- _Work task_
Output each line of the data word for word, from the first through the line that holds "(1) 4.18 eV.", and leave off whatever follows.

[Start of section]

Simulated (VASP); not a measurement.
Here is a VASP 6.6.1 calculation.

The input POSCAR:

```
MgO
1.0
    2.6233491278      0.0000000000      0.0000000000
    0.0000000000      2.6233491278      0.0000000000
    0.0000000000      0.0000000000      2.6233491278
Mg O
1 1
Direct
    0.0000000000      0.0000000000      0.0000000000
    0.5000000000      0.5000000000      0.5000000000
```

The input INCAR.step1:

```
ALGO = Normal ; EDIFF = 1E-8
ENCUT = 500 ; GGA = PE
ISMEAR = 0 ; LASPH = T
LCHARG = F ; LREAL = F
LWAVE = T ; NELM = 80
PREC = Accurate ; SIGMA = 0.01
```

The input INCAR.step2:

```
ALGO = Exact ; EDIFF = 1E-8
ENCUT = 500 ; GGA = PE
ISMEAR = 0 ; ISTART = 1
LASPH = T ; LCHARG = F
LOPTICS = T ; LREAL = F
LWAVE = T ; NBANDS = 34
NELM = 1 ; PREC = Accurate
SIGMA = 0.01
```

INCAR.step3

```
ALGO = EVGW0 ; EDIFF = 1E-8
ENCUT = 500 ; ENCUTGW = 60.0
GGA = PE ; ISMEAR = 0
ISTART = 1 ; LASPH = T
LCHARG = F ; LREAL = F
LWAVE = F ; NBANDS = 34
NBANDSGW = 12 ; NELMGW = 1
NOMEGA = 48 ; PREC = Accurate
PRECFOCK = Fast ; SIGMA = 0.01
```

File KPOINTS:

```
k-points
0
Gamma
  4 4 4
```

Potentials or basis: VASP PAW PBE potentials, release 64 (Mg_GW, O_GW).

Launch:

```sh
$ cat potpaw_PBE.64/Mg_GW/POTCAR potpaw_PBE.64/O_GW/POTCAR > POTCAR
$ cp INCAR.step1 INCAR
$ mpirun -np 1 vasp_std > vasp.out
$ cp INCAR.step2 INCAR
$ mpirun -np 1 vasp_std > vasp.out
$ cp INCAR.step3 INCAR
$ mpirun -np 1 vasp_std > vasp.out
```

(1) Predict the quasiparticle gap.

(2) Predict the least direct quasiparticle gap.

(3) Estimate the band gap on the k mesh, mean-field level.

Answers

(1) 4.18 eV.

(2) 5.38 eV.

[End of section]

- _Result_
Simulated (VASP); not a measurement.
Here is a VASP 6.6.1 calculation.

The input POSCAR:

```
MgO
1.0
    2.6233491278      0.0000000000      0.0000000000
    0.0000000000      2.6233491278      0.0000000000
    0.0000000000      0.0000000000      2.6233491278
Mg O
1 1
Direct
    0.0000000000      0.0000000000      0.0000000000
    0.5000000000      0.5000000000      0.5000000000
```

The input INCAR.step1:

```
ALGO = Normal ; EDIFF = 1E-8
ENCUT = 500 ; GGA = PE
ISMEAR = 0 ; LASPH = T
LCHARG = F ; LREAL = F
LWAVE = T ; NELM = 80
PREC = Accurate ; SIGMA = 0.01
```

The input INCAR.step2:

```
ALGO = Exact ; EDIFF = 1E-8
ENCUT = 500 ; GGA = PE
ISMEAR = 0 ; ISTART = 1
LASPH = T ; LCHARG = F
LOPTICS = T ; LREAL = F
LWAVE = T ; NBANDS = 34
NELM = 1 ; PREC = Accurate
SIGMA = 0.01
```

INCAR.step3

```
ALGO = EVGW0 ; EDIFF = 1E-8
ENCUT = 500 ; ENCUTGW = 60.0
GGA = PE ; ISMEAR = 0
ISTART = 1 ; LASPH = T
LCHARG = F ; LREAL = F
LWAVE = F ; NBANDS = 34
NBANDSGW = 12 ; NELMGW = 1
NOMEGA = 48 ; PREC = Accurate
PRECFOCK = Fast ; SIGMA = 0.01
```

File KPOINTS:

```
k-points
0
Gamma
  4 4 4
```

Potentials or basis: VASP PAW PBE potentials, release 64 (Mg_GW, O_GW).

Launch:

```sh
$ cat potpaw_PBE.64/Mg_GW/POTCAR potpaw_PBE.64/O_GW/POTCAR > POTCAR
$ cp INCAR.step1 INCAR
$ mpirun -np 1 vasp_std > vasp.out
$ cp INCAR.step2 INCAR
$ mpirun -np 1 vasp_std > vasp.out
$ cp INCAR.step3 INCAR
$ mpirun -np 1 vasp_std > vasp.out
```

(1) Predict the quasiparticle gap.

(2) Predict the least direct quasiparticle gap.

(3) Estimate the band gap on the k mesh, mean-field level.

Answers

(1) 4.18 eV.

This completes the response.